ACTION ITEM » From the data below, copy exactly the lines that lie between the one holding "42.6 | -3.41 |" and the one holding "-12.6 | -4.02 |", including both, and nothing more.

DATA PROVIDED »

--------

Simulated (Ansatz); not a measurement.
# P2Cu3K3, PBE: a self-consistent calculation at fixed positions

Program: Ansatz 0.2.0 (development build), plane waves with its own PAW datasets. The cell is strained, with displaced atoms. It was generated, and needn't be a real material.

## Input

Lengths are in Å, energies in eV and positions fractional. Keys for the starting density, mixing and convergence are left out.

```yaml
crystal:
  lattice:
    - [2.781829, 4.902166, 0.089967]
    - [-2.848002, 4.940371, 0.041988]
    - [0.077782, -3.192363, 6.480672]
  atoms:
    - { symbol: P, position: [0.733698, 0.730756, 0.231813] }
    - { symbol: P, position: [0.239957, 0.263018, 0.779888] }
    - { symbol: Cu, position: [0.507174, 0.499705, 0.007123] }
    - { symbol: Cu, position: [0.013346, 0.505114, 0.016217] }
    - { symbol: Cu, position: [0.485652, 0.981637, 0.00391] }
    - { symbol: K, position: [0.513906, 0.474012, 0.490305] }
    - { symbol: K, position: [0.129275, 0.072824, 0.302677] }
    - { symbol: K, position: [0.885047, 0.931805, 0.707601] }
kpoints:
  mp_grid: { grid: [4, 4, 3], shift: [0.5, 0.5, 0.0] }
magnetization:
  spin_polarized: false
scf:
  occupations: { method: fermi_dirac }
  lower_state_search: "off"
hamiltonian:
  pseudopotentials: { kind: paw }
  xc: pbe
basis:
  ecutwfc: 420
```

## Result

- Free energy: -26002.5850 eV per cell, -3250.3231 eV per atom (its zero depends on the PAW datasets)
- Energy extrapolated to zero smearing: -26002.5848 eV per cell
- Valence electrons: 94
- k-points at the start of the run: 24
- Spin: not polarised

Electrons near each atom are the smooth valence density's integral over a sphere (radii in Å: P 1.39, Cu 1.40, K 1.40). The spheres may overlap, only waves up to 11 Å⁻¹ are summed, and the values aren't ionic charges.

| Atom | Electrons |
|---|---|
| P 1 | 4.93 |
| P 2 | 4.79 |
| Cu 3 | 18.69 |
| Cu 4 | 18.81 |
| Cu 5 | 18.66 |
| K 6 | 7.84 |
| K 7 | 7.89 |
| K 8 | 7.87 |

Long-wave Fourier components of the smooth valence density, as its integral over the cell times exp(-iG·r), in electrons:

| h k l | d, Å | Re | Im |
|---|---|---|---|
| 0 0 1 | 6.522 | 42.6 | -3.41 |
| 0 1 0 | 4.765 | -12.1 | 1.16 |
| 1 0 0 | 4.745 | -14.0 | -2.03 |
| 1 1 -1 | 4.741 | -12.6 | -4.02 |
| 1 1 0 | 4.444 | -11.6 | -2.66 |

--------

EXERCISE ANSWER »
| 0 0 1 | 6.522 | 42.6 | -3.41 |
| 0 1 0 | 4.765 | -12.1 | 1.16 |
| 1 0 0 | 4.745 | -14.0 | -2.03 |
| 1 1 -1 | 4.741 | -12.6 | -4.02 |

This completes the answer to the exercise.